**EXERCISE DATA**
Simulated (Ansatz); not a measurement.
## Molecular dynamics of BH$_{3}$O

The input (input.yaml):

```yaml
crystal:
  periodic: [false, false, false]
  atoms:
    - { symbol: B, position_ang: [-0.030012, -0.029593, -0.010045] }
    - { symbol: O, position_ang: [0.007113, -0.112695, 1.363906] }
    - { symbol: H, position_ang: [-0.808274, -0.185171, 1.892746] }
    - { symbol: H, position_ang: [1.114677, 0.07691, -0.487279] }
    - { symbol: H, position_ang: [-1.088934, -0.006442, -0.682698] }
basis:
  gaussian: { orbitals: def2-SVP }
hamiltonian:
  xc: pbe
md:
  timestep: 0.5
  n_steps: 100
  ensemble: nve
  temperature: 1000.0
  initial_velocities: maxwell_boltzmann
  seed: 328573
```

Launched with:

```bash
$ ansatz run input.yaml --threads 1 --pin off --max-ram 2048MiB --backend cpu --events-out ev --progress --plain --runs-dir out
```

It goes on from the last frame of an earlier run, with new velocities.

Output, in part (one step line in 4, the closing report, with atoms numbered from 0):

**TASK ITEM**
The range runs from the line with "## Molecular dynamics" up to and including the line with "It goes on from" in the listing above; please write out exactly those lines and nothing more.

**EXERCISE RESULT**
## Molecular dynamics of BH$_{3}$O

The input (input.yaml):

```yaml
crystal:
  periodic: [false, false, false]
  atoms:
    - { symbol: B, position_ang: [-0.030012, -0.029593, -0.010045] }
    - { symbol: O, position_ang: [0.007113, -0.112695, 1.363906] }
    - { symbol: H, position_ang: [-0.808274, -0.185171, 1.892746] }
    - { symbol: H, position_ang: [1.114677, 0.07691, -0.487279] }
    - { symbol: H, position_ang: [-1.088934, -0.006442, -0.682698] }
basis:
  gaussian: { orbitals: def2-SVP }
hamiltonian:
  xc: pbe
md:
  timestep: 0.5
  n_steps: 100
  ensemble: nve
  temperature: 1000.0
  initial_velocities: maxwell_boltzmann
  seed: 328573
```

Launched with:

```bash
$ ansatz run input.yaml --threads 1 --pin off --max-ram 2048MiB --backend cpu --events-out ev --progress --plain --runs-dir out
```

It goes on from the last frame of an earlier run, with new velocities.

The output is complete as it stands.